### DATASET EXCERPTS
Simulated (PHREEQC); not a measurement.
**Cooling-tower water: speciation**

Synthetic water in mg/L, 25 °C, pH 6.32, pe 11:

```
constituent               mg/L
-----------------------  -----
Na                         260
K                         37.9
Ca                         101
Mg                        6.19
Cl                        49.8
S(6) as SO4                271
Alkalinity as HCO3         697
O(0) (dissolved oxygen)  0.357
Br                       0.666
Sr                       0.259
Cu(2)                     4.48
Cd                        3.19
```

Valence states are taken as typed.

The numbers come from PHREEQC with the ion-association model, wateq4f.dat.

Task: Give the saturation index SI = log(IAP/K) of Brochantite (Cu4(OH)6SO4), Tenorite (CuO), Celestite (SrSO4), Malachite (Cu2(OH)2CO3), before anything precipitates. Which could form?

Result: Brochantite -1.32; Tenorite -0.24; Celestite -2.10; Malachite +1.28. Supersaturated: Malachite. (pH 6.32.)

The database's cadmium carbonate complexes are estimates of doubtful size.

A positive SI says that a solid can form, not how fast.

### ACTIVITY
Every line from the start of the material above through the line that contains "The database's cadmium" must be written out exactly, with both ends included.

### WRITTEN RESPONSE
Simulated (PHREEQC); not a measurement.
**Cooling-tower water: speciation**

Synthetic water in mg/L, 25 °C, pH 6.32, pe 11:

```
constituent               mg/L
-----------------------  -----
Na                         260
K                         37.9
Ca                         101
Mg                        6.19
Cl                        49.8
S(6) as SO4                271
Alkalinity as HCO3         697
O(0) (dissolved oxygen)  0.357
Br                       0.666
Sr                       0.259
Cu(2)                     4.48
Cd                        3.19
```

Valence states are taken as typed.

The numbers come from PHREEQC with the ion-association model, wateq4f.dat.

Task: Give the saturation index SI = log(IAP/K) of Brochantite (Cu4(OH)6SO4), Tenorite (CuO), Celestite (SrSO4), Malachite (Cu2(OH)2CO3), before anything precipitates. Which could form?

Result: Brochantite -1.32; Tenorite -0.24; Celestite -2.10; Malachite +1.28. Supersaturated: Malachite. (pH 6.32.)

The database's cadmium carbonate complexes are estimates of doubtful size.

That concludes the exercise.